WORK ITEM:
Write out, word for word, the first line of the data below and every line after it through the one containing "### What do".

DATASET EXTRACT:
━━━━
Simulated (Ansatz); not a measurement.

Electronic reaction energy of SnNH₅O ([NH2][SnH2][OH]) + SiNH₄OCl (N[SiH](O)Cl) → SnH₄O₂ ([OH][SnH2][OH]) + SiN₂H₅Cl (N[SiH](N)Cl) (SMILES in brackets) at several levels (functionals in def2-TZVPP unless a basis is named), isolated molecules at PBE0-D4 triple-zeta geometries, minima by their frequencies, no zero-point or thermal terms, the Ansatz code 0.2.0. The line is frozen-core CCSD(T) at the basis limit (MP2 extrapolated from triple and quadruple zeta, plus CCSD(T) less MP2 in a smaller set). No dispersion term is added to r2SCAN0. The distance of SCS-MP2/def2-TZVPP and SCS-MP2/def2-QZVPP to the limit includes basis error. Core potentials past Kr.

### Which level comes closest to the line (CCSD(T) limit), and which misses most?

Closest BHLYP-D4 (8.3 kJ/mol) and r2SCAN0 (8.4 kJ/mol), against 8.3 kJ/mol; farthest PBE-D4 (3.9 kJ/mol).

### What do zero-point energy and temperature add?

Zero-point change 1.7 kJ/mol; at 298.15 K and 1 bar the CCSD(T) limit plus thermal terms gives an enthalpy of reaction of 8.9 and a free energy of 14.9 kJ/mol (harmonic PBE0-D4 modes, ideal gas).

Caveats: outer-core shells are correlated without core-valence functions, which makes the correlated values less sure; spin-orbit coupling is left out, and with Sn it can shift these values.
━━━━

TASK OUTPUT:
Simulated (Ansatz); not a measurement.

Electronic reaction energy of SnNH₅O ([NH2][SnH2][OH]) + SiNH₄OCl (N[SiH](O)Cl) → SnH₄O₂ ([OH][SnH2][OH]) + SiN₂H₅Cl (N[SiH](N)Cl) (SMILES in brackets) at several levels (functionals in def2-TZVPP unless a basis is named), isolated molecules at PBE0-D4 triple-zeta geometries, minima by their frequencies, no zero-point or thermal terms, the Ansatz code 0.2.0. The line is frozen-core CCSD(T) at the basis limit (MP2 extrapolated from triple and quadruple zeta, plus CCSD(T) less MP2 in a smaller set). No dispersion term is added to r2SCAN0. The distance of SCS-MP2/def2-TZVPP and SCS-MP2/def2-QZVPP to the limit includes basis error. Core potentials past Kr.

### Which level comes closest to the line (CCSD(T) limit), and which misses most?

Closest BHLYP-D4 (8.3 kJ/mol) and r2SCAN0 (8.4 kJ/mol), against 8.3 kJ/mol; farthest PBE-D4 (3.9 kJ/mol).

### What do zero-point energy and temperature add?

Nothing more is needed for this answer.